Top of Data shown
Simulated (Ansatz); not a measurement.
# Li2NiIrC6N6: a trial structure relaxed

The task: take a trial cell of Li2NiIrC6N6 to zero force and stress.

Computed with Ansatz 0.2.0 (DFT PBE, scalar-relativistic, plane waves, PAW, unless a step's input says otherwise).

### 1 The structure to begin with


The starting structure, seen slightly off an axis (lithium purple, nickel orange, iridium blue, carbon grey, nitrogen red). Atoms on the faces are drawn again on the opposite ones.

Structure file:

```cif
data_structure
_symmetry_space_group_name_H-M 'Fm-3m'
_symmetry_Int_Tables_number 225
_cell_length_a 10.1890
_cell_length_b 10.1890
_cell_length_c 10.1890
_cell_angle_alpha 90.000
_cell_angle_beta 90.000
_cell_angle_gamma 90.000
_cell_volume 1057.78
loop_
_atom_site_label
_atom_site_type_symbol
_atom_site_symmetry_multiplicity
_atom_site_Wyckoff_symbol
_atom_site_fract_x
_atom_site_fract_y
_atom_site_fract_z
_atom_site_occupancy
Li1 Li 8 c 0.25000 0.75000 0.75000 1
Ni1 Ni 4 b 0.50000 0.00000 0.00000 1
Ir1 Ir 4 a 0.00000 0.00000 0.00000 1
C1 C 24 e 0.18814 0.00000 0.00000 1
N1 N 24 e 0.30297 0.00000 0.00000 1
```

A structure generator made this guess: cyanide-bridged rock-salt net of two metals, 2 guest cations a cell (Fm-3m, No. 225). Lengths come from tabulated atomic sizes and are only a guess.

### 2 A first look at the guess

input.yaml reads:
Bottom of Data shown

■ Assignment ■
This exercise requires all the entries to be written out again exactly.

■ Solution ■
Simulated (Ansatz); not a measurement.
# Li2NiIrC6N6: a trial structure relaxed

The task: take a trial cell of Li2NiIrC6N6 to zero force and stress.

Computed with Ansatz 0.2.0 (DFT PBE, scalar-relativistic, plane waves, PAW, unless a step's input says otherwise).

### 1 The structure to begin with


The starting structure, seen slightly off an axis (lithium purple, nickel orange, iridium blue, carbon grey, nitrogen red). Atoms on the faces are drawn again on the opposite ones.

Structure file:

```cif
data_structure
_symmetry_space_group_name_H-M 'Fm-3m'
_symmetry_Int_Tables_number 225
_cell_length_a 10.1890
_cell_length_b 10.1890
_cell_length_c 10.1890
_cell_angle_alpha 90.000
_cell_angle_beta 90.000
_cell_angle_gamma 90.000
_cell_volume 1057.78
loop_
_atom_site_label
_atom_site_type_symbol
_atom_site_symmetry_multiplicity
_atom_site_Wyckoff_symbol
_atom_site_fract_x
_atom_site_fract_y
_atom_site_fract_z
_atom_site_occupancy
Li1 Li 8 c 0.25000 0.75000 0.75000 1
Ni1 Ni 4 b 0.50000 0.00000 0.00000 1
Ir1 Ir 4 a 0.00000 0.00000 0.00000 1
C1 C 24 e 0.18814 0.00000 0.00000 1
N1 N 24 e 0.30297 0.00000 0.00000 1
```

A structure generator made this guess: cyanide-bridged rock-salt net of two metals, 2 guest cations a cell (Fm-3m, No. 225). Lengths come from tabulated atomic sizes and are only a guess.

### 2 A first look at the guess

input.yaml reads:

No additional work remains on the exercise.